§ **Brief**:
Repeat nothing but the lines below running from the one containing "Level of theory: DFT" to the one containing "16 atoms, starting". Keep both end lines.

§ **Data extract**:
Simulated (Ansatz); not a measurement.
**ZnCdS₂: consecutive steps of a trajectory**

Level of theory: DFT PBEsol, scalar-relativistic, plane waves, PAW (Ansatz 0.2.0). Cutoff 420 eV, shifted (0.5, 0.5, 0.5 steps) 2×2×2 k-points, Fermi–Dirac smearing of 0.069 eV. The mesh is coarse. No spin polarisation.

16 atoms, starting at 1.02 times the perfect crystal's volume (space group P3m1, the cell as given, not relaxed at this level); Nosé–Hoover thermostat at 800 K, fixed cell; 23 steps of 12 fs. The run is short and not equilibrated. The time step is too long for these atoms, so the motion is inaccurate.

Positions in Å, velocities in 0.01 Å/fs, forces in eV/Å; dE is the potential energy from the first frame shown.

§ **Exercise answer**:
Level of theory: DFT PBEsol, scalar-relativistic, plane waves, PAW (Ansatz 0.2.0). Cutoff 420 eV, shifted (0.5, 0.5, 0.5 steps) 2×2×2 k-points, Fermi–Dirac smearing of 0.069 eV. The mesh is coarse. No spin polarisation.

16 atoms, starting at 1.02 times the perfect crystal's volume (space group P3m1, the cell as given, not relaxed at this level); Nosé–Hoover thermostat at 800 K, fixed cell; 23 steps of 12 fs. The run is short and not equilibrated. The time step is too long for these atoms, so the motion is inaccurate.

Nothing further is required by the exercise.